Segment Start: Source data

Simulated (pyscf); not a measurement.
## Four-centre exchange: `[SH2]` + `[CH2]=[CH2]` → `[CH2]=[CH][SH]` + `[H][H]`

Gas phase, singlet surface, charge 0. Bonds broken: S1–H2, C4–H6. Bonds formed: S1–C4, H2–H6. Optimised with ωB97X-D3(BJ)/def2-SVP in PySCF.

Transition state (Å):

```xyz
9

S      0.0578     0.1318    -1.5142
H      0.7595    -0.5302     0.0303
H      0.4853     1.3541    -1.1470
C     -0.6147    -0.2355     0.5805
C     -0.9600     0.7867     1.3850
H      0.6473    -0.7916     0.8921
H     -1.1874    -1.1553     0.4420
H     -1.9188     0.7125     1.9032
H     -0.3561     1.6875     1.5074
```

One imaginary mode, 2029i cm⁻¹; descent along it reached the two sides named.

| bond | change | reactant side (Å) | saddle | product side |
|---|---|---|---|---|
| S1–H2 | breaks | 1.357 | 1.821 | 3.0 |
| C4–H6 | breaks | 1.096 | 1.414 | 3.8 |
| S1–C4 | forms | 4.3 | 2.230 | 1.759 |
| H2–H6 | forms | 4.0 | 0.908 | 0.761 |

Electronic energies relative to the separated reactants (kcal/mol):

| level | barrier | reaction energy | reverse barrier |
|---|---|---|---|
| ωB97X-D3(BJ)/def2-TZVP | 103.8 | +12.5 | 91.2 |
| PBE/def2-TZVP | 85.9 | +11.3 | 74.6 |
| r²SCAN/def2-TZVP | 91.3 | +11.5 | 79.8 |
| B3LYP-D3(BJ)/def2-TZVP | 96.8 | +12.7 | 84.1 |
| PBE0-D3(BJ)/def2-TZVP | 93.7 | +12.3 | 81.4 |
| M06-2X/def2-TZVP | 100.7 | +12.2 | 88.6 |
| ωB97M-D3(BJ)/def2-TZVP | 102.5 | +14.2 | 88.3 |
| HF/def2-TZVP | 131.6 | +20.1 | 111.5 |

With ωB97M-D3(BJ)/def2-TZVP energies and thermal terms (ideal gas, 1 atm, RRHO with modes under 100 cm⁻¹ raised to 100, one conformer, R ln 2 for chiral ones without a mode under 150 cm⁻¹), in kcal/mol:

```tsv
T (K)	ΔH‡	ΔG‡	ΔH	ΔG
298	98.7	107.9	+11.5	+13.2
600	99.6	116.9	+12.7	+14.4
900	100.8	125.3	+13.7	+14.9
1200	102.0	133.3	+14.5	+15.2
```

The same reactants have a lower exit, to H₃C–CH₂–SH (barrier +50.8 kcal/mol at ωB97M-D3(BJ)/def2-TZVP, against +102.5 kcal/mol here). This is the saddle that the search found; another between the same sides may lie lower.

Segment End: Source data

Task item
Transcribe, exactly as written, all lines of the entries above from the first to the one containing "85.9 | +11.3 | 74.6 |", and no more.

Result
Simulated (pyscf); not a measurement.
## Four-centre exchange: `[SH2]` + `[CH2]=[CH2]` → `[CH2]=[CH][SH]` + `[H][H]`

Gas phase, singlet surface, charge 0. Bonds broken: S1–H2, C4–H6. Bonds formed: S1–C4, H2–H6. Optimised with ωB97X-D3(BJ)/def2-SVP in PySCF.

Transition state (Å):

```xyz
9

S      0.0578     0.1318    -1.5142
H      0.7595    -0.5302     0.0303
H      0.4853     1.3541    -1.1470
C     -0.6147    -0.2355     0.5805
C     -0.9600     0.7867     1.3850
H      0.6473    -0.7916     0.8921
H     -1.1874    -1.1553     0.4420
H     -1.9188     0.7125     1.9032
H     -0.3561     1.6875     1.5074
```

One imaginary mode, 2029i cm⁻¹; descent along it reached the two sides named.

| bond | change | reactant side (Å) | saddle | product side |
|---|---|---|---|---|
| S1–H2 | breaks | 1.357 | 1.821 | 3.0 |
| C4–H6 | breaks | 1.096 | 1.414 | 3.8 |
| S1–C4 | forms | 4.3 | 2.230 | 1.759 |
| H2–H6 | forms | 4.0 | 0.908 | 0.761 |

Electronic energies relative to the separated reactants (kcal/mol):

| level | barrier | reaction energy | reverse barrier |
|---|---|---|---|
| ωB97X-D3(BJ)/def2-TZVP | 103.8 | +12.5 | 91.2 |
| PBE/def2-TZVP | 85.9 | +11.3 | 74.6 |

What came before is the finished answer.